» Given information
-=-=-=-=-

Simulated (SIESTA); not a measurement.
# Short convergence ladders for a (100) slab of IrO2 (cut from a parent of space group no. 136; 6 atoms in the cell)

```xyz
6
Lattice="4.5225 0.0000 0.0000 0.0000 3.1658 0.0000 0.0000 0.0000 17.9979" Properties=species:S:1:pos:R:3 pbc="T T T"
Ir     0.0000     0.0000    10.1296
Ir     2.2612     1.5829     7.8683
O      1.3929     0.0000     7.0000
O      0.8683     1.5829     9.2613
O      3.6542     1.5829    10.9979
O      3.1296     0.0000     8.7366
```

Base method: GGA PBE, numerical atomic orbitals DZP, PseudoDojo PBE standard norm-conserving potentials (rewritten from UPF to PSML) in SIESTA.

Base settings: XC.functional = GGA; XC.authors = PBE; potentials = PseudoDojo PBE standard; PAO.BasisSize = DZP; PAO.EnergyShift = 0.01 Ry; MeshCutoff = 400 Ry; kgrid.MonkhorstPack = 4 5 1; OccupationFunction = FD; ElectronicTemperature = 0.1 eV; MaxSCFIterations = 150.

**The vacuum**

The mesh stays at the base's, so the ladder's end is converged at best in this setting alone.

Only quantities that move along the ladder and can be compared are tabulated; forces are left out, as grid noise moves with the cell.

-=-=-=-=-

Using the data above, print exactly the lines from the line that contains "Base settings: XC.functional" through the line that contains "The mesh stays", with both included.

» Solution
Base settings: XC.functional = GGA; XC.authors = PBE; potentials = PseudoDojo PBE standard; PAO.BasisSize = DZP; PAO.EnergyShift = 0.01 Ry; MeshCutoff = 400 Ry; kgrid.MonkhorstPack = 4 5 1; OccupationFunction = FD; ElectronicTemperature = 0.1 eV; MaxSCFIterations = 150.

**The vacuum**

The mesh stays at the base's, so the ladder's end is converged at best in this setting alone.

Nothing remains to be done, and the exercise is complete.